### [Action item]
Every entry needs to appear again exactly as written below.

- - - - - - -

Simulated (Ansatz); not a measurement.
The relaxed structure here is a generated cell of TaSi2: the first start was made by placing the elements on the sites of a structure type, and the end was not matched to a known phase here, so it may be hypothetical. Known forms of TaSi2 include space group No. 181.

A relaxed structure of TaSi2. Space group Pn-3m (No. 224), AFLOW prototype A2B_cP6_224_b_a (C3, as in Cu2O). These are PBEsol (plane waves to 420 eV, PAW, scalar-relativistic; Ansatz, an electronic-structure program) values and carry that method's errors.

- - - - - - -

### [Answer space]
Simulated (Ansatz); not a measurement.
The relaxed structure here is a generated cell of TaSi2: the first start was made by placing the elements on the sites of a structure type, and the end was not matched to a known phase here, so it may be hypothetical. Known forms of TaSi2 include space group No. 181.

A relaxed structure of TaSi2. Space group Pn-3m (No. 224), AFLOW prototype A2B_cP6_224_b_a (C3, as in Cu2O). These are PBEsol (plane waves to 420 eV, PAW, scalar-relativistic; Ansatz, an electronic-structure program) values and carry that method's errors.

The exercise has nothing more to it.